_ _ _ _

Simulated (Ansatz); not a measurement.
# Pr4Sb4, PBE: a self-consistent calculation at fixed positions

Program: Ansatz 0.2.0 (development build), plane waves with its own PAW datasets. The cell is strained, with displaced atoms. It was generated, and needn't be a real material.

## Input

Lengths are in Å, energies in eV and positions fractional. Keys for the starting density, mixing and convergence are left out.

_ _ _ _

- WORK TASK -
Look above and repeat, character for character, the lines from the first one to the line with "Program: Ansatz 0.2.0", counting both.

- SOLUTION -
Simulated (Ansatz); not a measurement.
# Pr4Sb4, PBE: a self-consistent calculation at fixed positions

Program: Ansatz 0.2.0 (development build), plane waves with its own PAW datasets. The cell is strained, with displaced atoms. It was generated, and needn't be a real material.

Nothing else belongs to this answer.